**ACTION ITEM**
The records below hold a stretch from the line with "- Further INCAR" through the line with "64 (Cu, I)."; return exactly those lines, ends included, and nothing more.

·····

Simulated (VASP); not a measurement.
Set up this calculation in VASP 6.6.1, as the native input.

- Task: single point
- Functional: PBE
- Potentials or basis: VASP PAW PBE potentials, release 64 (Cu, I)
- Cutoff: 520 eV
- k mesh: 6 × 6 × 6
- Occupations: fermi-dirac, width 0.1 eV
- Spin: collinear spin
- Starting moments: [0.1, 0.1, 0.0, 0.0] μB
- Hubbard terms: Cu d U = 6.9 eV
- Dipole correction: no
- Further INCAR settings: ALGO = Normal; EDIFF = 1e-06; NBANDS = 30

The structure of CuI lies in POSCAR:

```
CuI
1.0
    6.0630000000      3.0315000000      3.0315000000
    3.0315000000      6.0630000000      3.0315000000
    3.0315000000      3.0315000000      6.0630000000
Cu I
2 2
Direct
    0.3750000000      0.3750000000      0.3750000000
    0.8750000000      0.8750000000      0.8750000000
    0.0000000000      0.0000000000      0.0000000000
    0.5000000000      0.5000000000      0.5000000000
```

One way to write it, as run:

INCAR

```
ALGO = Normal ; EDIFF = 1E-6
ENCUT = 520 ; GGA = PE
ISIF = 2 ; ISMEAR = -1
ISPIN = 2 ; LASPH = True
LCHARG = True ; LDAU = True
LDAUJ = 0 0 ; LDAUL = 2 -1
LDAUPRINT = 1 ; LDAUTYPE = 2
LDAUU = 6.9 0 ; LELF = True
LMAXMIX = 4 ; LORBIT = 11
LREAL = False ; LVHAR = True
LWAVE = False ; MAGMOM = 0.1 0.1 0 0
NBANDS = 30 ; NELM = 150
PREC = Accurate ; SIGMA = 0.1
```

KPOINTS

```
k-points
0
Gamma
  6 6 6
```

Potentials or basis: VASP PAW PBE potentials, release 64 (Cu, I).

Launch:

·····

**TASK SOLUTION**
- Further INCAR settings: ALGO = Normal; EDIFF = 1e-06; NBANDS = 30

The structure of CuI lies in POSCAR:

```
CuI
1.0
    6.0630000000      3.0315000000      3.0315000000
    3.0315000000      6.0630000000      3.0315000000
    3.0315000000      3.0315000000      6.0630000000
Cu I
2 2
Direct
    0.3750000000      0.3750000000      0.3750000000
    0.8750000000      0.8750000000      0.8750000000
    0.0000000000      0.0000000000      0.0000000000
    0.5000000000      0.5000000000      0.5000000000
```

One way to write it, as run:

INCAR

```
ALGO = Normal ; EDIFF = 1E-6
ENCUT = 520 ; GGA = PE
ISIF = 2 ; ISMEAR = -1
ISPIN = 2 ; LASPH = True
LCHARG = True ; LDAU = True
LDAUJ = 0 0 ; LDAUL = 2 -1
LDAUPRINT = 1 ; LDAUTYPE = 2
LDAUU = 6.9 0 ; LELF = True
LMAXMIX = 4 ; LORBIT = 11
LREAL = False ; LVHAR = True
LWAVE = False ; MAGMOM = 0.1 0.1 0 0
NBANDS = 30 ; NELM = 150
PREC = Accurate ; SIGMA = 0.1
```

KPOINTS

```
k-points
0
Gamma
  6 6 6
```

Potentials or basis: VASP PAW PBE potentials, release 64 (Cu, I).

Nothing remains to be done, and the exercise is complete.